**Requirement:** Each line from the start of the listing below through the line containing "cleavage in TaRu**" should be reproduced exactly, with no others.

**Extracted material:**
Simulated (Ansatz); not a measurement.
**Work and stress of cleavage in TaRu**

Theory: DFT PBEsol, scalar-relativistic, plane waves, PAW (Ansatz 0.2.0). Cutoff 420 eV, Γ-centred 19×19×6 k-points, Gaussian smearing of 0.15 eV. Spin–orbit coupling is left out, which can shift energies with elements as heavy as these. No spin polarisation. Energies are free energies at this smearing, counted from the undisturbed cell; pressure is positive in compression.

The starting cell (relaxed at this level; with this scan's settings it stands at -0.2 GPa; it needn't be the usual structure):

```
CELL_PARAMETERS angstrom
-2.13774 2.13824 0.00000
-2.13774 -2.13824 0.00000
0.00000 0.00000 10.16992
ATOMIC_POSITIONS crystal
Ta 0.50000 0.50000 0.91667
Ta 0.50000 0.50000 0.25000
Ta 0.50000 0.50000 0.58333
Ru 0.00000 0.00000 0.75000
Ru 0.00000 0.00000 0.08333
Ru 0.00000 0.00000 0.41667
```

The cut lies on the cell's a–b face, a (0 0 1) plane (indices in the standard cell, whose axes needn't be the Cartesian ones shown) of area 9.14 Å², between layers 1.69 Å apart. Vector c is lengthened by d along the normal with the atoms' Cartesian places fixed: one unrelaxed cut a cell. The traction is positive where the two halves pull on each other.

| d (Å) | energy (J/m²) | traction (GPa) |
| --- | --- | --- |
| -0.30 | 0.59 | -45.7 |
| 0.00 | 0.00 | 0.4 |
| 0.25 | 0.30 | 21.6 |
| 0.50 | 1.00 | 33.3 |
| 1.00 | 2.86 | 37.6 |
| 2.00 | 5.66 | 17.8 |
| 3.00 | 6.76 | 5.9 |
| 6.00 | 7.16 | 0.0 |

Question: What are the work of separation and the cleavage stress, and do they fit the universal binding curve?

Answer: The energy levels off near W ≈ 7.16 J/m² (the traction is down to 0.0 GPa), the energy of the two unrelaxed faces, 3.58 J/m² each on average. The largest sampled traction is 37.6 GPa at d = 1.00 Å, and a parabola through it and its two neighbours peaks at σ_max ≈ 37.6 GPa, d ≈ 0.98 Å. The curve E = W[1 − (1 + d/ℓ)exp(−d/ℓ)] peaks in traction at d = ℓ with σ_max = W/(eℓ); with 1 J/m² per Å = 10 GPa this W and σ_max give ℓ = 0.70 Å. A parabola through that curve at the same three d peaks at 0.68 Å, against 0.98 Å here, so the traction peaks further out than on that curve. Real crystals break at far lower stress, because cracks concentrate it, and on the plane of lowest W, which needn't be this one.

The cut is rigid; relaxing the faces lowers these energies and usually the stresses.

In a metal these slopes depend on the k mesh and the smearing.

**Task answer:**
Simulated (Ansatz); not a measurement.
**Work and stress of cleavage in TaRu**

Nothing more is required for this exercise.